Information supplied:
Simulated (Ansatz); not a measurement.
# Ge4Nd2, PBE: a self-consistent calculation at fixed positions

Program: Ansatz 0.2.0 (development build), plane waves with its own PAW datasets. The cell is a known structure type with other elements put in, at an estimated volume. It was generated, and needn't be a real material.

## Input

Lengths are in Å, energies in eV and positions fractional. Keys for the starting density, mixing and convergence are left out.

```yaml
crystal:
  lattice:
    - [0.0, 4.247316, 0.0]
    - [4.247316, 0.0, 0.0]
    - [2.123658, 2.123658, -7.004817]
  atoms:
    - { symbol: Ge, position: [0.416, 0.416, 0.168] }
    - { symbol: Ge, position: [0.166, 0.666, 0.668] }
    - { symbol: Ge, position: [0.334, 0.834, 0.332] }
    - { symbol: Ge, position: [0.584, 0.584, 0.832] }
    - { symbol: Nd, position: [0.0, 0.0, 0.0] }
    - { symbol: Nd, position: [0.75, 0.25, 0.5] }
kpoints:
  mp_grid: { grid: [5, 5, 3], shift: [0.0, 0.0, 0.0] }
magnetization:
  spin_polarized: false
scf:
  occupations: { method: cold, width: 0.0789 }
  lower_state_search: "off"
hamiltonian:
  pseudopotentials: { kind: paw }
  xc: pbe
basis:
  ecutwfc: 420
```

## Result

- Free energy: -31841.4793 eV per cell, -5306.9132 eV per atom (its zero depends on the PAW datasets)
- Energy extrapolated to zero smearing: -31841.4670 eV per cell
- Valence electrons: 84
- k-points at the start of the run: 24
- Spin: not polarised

Brief:
Retype all the data verbatim.

Result:
Simulated (Ansatz); not a measurement.
# Ge4Nd2, PBE: a self-consistent calculation at fixed positions

Program: Ansatz 0.2.0 (development build), plane waves with its own PAW datasets. The cell is a known structure type with other elements put in, at an estimated volume. It was generated, and needn't be a real material.

## Input

Lengths are in Å, energies in eV and positions fractional. Keys for the starting density, mixing and convergence are left out.

```yaml
crystal:
  lattice:
    - [0.0, 4.247316, 0.0]
    - [4.247316, 0.0, 0.0]
    - [2.123658, 2.123658, -7.004817]
  atoms:
    - { symbol: Ge, position: [0.416, 0.416, 0.168] }
    - { symbol: Ge, position: [0.166, 0.666, 0.668] }
    - { symbol: Ge, position: [0.334, 0.834, 0.332] }
    - { symbol: Ge, position: [0.584, 0.584, 0.832] }
    - { symbol: Nd, position: [0.0, 0.0, 0.0] }
    - { symbol: Nd, position: [0.75, 0.25, 0.5] }
kpoints:
  mp_grid: { grid: [5, 5, 3], shift: [0.0, 0.0, 0.0] }
magnetization:
  spin_polarized: false
scf:
  occupations: { method: cold, width: 0.0789 }
  lower_state_search: "off"
hamiltonian:
  pseudopotentials: { kind: paw }
  xc: pbe
basis:
  ecutwfc: 420
```

## Result

- Free energy: -31841.4793 eV per cell, -5306.9132 eV per atom (its zero depends on the PAW datasets)
- Energy extrapolated to zero smearing: -31841.4670 eV per cell
- Valence electrons: 84
- k-points at the start of the run: 24
- Spin: not polarised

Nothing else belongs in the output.